BEGIN SUPPLIED RECORDS

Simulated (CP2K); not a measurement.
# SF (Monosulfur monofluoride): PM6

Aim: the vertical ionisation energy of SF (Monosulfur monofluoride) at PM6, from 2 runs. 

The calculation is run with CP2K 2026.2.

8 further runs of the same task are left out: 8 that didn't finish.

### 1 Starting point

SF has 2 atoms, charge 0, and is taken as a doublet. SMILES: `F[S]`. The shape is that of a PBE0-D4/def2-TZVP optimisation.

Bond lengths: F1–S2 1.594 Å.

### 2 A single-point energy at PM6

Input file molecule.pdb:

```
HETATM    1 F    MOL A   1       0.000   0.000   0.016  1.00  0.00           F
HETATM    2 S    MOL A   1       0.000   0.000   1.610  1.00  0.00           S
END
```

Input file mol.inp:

END SUPPLIED RECORDS

REQUIRED ACTION: Starting at the line above that holds "The calculation is run with CP2K 2026.2." and ending at the line that holds "SF has 2 atoms, charge", transcribe each line exactly and include no other lines.

TASK RESULT:
The calculation is run with CP2K 2026.2.

8 further runs of the same task are left out: 8 that didn't finish.

### 1 Starting point

SF has 2 atoms, charge 0, and is taken as a doublet. SMILES: `F[S]`. The shape is that of a PBE0-D4/def2-TZVP optimisation.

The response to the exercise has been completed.